[PROVIDED RECORDS]
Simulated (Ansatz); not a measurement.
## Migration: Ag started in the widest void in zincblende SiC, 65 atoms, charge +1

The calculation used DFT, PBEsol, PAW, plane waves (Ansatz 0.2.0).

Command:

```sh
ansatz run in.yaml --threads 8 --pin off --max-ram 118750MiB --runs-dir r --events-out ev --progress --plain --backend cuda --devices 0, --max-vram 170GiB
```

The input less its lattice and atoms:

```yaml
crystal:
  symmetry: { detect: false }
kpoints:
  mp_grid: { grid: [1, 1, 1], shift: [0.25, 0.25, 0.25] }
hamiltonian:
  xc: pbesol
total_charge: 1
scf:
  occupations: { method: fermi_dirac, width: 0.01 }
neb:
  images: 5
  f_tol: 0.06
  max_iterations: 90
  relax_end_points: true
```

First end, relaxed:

[TASK ITEM] Reproduce exactly, please, only the lines from the start of the data above to the line that contains "The input less", with both ends kept.

[EXERCISE OUTPUT]
Simulated (Ansatz); not a measurement.
## Migration: Ag started in the widest void in zincblende SiC, 65 atoms, charge +1

The calculation used DFT, PBEsol, PAW, plane waves (Ansatz 0.2.0).

Command:

```sh
ansatz run in.yaml --threads 8 --pin off --max-ram 118750MiB --runs-dir r --events-out ev --progress --plain --backend cuda --devices 0, --max-vram 170GiB
```

The input less its lattice and atoms:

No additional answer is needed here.